§ Work instruction
From the records below, copy out exactly the lines from the one containing "### 1 The relaxed structure" to the one containing "Atoms are counted", both included. Add nothing else.

[Opening Material provided section]

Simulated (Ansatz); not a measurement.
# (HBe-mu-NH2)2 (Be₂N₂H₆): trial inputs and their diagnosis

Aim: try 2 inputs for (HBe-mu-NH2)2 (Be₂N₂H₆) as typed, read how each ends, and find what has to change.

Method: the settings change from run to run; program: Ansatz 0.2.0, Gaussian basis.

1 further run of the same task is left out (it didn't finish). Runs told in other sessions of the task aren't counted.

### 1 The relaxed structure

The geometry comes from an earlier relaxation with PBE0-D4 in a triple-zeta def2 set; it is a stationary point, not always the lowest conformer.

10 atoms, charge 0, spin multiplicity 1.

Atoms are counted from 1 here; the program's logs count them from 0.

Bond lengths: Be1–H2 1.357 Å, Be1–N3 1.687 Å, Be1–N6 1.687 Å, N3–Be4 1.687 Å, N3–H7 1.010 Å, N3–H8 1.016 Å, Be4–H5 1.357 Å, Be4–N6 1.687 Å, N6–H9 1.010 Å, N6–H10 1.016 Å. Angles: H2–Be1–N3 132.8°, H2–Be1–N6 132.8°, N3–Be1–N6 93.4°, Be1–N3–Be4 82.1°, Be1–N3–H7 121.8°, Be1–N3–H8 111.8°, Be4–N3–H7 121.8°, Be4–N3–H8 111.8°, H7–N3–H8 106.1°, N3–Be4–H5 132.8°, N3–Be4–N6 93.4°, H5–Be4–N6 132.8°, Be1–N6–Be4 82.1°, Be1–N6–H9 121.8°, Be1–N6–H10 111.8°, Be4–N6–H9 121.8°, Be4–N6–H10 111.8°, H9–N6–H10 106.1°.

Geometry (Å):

[Closing Material provided section]

§ Exercise output
### 1 The relaxed structure

The geometry comes from an earlier relaxation with PBE0-D4 in a triple-zeta def2 set; it is a stationary point, not always the lowest conformer.

10 atoms, charge 0, spin multiplicity 1.

Atoms are counted from 1 here; the program's logs count them from 0.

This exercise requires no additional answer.